• • • •

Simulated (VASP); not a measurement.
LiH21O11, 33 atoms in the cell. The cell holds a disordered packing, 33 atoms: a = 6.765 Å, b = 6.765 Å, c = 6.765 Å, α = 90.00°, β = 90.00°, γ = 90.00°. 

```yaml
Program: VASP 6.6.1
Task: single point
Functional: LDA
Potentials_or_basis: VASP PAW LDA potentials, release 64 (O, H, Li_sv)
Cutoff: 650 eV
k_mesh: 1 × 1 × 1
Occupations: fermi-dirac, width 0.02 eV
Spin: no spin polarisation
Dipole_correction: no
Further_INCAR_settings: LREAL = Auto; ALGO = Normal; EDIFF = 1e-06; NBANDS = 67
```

• • • •

• Requirement
Every entry in the listing should be retyped exactly.

• Task result
Simulated (VASP); not a measurement.
LiH21O11, 33 atoms in the cell. The cell holds a disordered packing, 33 atoms: a = 6.765 Å, b = 6.765 Å, c = 6.765 Å, α = 90.00°, β = 90.00°, γ = 90.00°. 

```yaml
Program: VASP 6.6.1
Task: single point
Functional: LDA
Potentials_or_basis: VASP PAW LDA potentials, release 64 (O, H, Li_sv)
Cutoff: 650 eV
k_mesh: 1 × 1 × 1
Occupations: fermi-dirac, width 0.02 eV
Spin: no spin polarisation
Dipole_correction: no
Further_INCAR_settings: LREAL = Auto; ALGO = Normal; EDIFF = 1e-06; NBANDS = 67
```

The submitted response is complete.